**Action item**
Please retype the listing below exactly, from its opening line through the line where "POTCAR, in this" appears.

**Excerpted data**
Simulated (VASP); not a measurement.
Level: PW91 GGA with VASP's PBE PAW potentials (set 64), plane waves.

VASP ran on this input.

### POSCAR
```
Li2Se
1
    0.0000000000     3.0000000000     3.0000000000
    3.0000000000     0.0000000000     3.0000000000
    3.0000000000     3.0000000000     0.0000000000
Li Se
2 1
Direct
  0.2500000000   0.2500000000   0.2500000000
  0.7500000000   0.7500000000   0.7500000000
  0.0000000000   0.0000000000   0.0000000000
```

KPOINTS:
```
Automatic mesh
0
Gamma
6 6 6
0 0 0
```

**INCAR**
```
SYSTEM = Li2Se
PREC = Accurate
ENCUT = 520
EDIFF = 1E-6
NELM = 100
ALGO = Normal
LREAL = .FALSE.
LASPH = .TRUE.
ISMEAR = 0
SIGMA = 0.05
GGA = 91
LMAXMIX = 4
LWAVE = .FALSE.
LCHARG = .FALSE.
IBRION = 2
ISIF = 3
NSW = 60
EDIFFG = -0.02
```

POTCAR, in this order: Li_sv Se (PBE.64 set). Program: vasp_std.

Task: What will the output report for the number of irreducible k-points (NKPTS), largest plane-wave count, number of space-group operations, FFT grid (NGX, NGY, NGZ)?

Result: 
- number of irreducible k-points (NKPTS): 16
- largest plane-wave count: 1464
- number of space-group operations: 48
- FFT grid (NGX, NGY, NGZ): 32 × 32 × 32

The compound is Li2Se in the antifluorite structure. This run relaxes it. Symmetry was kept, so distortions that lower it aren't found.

**Exercise result**
Simulated (VASP); not a measurement.
Level: PW91 GGA with VASP's PBE PAW potentials (set 64), plane waves.

VASP ran on this input.

### POSCAR
```
Li2Se
1
    0.0000000000     3.0000000000     3.0000000000
    3.0000000000     0.0000000000     3.0000000000
    3.0000000000     3.0000000000     0.0000000000
Li Se
2 1
Direct
  0.2500000000   0.2500000000   0.2500000000
  0.7500000000   0.7500000000   0.7500000000
  0.0000000000   0.0000000000   0.0000000000
```

KPOINTS:
```
Automatic mesh
0
Gamma
6 6 6
0 0 0
```

**INCAR**
```
SYSTEM = Li2Se
PREC = Accurate
ENCUT = 520
EDIFF = 1E-6
NELM = 100
ALGO = Normal
LREAL = .FALSE.
LASPH = .TRUE.
ISMEAR = 0
SIGMA = 0.05
GGA = 91
LMAXMIX = 4
LWAVE = .FALSE.
LCHARG = .FALSE.
IBRION = 2
ISIF = 3
NSW = 60
EDIFFG = -0.02
```

POTCAR, in this order: Li_sv Se (PBE.64 set). Program: vasp_std.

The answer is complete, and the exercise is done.